Records provided.
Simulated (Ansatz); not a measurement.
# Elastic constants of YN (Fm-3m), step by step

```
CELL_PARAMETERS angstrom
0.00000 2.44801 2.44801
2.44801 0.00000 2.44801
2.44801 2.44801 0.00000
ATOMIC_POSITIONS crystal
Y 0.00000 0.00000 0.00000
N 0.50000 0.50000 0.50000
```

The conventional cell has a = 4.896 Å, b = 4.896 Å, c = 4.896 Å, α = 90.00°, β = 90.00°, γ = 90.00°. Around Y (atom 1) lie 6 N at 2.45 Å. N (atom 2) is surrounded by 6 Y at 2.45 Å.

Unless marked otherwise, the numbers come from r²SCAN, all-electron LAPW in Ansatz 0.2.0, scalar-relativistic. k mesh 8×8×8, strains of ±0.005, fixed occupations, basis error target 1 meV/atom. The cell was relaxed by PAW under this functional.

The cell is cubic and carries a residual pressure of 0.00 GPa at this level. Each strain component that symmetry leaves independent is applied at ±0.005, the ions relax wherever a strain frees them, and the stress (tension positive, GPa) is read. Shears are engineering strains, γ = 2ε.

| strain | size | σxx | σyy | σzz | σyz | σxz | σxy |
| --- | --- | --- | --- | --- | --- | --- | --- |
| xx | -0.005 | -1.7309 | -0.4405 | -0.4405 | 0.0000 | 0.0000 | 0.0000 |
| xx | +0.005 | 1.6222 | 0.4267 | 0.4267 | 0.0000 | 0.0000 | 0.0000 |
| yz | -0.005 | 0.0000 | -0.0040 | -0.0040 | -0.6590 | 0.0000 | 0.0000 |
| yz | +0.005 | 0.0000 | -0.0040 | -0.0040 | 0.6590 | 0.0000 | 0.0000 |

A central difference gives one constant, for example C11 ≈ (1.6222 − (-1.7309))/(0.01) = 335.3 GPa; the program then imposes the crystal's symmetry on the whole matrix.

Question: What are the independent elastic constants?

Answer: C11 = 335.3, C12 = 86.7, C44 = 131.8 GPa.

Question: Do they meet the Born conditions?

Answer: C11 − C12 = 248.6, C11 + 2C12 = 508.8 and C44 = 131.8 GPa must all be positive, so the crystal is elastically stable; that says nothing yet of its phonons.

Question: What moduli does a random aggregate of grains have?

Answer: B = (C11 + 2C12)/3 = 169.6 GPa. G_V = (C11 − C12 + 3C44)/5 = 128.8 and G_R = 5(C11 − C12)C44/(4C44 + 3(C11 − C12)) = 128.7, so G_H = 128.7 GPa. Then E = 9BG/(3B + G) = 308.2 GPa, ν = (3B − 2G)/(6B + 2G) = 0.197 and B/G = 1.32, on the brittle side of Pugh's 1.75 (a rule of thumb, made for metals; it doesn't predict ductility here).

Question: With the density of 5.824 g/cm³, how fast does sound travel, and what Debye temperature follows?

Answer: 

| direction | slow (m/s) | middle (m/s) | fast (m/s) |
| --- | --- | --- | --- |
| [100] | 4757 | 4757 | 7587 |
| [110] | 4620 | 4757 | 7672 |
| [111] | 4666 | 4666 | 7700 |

Requirement. Take the lines from the first line of the records through the line holding "The conventional cell", both included, and please reproduce them exactly with nothing added.

Answer section.
Simulated (Ansatz); not a measurement.
# Elastic constants of YN (Fm-3m), step by step

```
CELL_PARAMETERS angstrom
0.00000 2.44801 2.44801
2.44801 0.00000 2.44801
2.44801 2.44801 0.00000
ATOMIC_POSITIONS crystal
Y 0.00000 0.00000 0.00000
N 0.50000 0.50000 0.50000
```

The conventional cell has a = 4.896 Å, b = 4.896 Å, c = 4.896 Å, α = 90.00°, β = 90.00°, γ = 90.00°. Around Y (atom 1) lie 6 N at 2.45 Å. N (atom 2) is surrounded by 6 Y at 2.45 Å.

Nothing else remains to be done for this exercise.